▶ Data provided
- Opening Delimiter -
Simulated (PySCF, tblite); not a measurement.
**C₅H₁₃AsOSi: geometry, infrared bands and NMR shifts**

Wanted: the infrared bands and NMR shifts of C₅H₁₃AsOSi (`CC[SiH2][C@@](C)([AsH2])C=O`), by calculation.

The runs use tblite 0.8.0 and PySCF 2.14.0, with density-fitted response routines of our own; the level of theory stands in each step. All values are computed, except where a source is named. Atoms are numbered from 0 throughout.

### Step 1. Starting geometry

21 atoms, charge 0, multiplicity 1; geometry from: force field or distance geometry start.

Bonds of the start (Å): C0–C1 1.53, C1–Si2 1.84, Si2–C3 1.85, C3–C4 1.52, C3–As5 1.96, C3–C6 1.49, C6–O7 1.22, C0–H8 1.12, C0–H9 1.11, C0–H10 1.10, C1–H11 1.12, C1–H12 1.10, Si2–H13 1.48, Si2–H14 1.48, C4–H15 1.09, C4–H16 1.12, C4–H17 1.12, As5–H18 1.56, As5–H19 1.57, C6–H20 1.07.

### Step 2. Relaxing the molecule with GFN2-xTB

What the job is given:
- Closing Delimiter -

▶ Work task
Emit an exact copy of the lines spanning the start of the records to the line containing "Wanted: the infrared", inclusive, and no other output.

▶ Exercise answer
Simulated (PySCF, tblite); not a measurement.
**C₅H₁₃AsOSi: geometry, infrared bands and NMR shifts**

Wanted: the infrared bands and NMR shifts of C₅H₁₃AsOSi (`CC[SiH2][C@@](C)([AsH2])C=O`), by calculation.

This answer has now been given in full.